* [EXERCISE]: Reproduce, from the lines below, exactly the stretch that begins at the line containing "It takes space" and ends at the line containing "Moments are seeded", both included.

==================================================

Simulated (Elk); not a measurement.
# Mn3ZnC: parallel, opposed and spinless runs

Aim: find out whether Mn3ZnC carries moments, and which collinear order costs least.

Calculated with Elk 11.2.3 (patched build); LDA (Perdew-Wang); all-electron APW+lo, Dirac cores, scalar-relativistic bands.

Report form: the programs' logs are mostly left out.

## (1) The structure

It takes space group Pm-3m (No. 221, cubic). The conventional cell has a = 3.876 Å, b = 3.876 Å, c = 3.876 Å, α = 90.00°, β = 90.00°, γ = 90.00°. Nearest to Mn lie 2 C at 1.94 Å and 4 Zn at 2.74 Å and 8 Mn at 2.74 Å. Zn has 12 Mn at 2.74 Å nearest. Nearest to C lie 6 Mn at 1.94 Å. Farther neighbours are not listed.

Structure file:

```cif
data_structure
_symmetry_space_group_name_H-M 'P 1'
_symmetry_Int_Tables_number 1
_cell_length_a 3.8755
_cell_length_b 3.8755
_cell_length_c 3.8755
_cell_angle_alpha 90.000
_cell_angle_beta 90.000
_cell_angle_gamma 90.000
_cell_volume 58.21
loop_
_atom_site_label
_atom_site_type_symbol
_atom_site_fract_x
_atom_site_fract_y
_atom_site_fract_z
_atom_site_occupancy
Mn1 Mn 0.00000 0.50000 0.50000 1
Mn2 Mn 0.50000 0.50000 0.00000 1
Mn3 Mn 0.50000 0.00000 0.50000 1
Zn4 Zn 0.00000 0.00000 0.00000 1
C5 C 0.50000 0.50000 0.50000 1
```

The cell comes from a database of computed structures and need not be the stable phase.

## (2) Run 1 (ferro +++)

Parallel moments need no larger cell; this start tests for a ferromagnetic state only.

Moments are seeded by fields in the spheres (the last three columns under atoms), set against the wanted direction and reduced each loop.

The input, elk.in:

==================================================

* [YOUR SOLUTION]:
It takes space group Pm-3m (No. 221, cubic). The conventional cell has a = 3.876 Å, b = 3.876 Å, c = 3.876 Å, α = 90.00°, β = 90.00°, γ = 90.00°. Nearest to Mn lie 2 C at 1.94 Å and 4 Zn at 2.74 Å and 8 Mn at 2.74 Å. Zn has 12 Mn at 2.74 Å nearest. Nearest to C lie 6 Mn at 1.94 Å. Farther neighbours are not listed.

Structure file:

```cif
data_structure
_symmetry_space_group_name_H-M 'P 1'
_symmetry_Int_Tables_number 1
_cell_length_a 3.8755
_cell_length_b 3.8755
_cell_length_c 3.8755
_cell_angle_alpha 90.000
_cell_angle_beta 90.000
_cell_angle_gamma 90.000
_cell_volume 58.21
loop_
_atom_site_label
_atom_site_type_symbol
_atom_site_fract_x
_atom_site_fract_y
_atom_site_fract_z
_atom_site_occupancy
Mn1 Mn 0.00000 0.50000 0.50000 1
Mn2 Mn 0.50000 0.50000 0.00000 1
Mn3 Mn 0.50000 0.00000 0.50000 1
Zn4 Zn 0.00000 0.00000 0.00000 1
C5 C 0.50000 0.50000 0.50000 1
```

The cell comes from a database of computed structures and need not be the stable phase.

## (2) Run 1 (ferro +++)

Parallel moments need no larger cell; this start tests for a ferromagnetic state only.

Moments are seeded by fields in the spheres (the last three columns under atoms), set against the wanted direction and reduced each loop.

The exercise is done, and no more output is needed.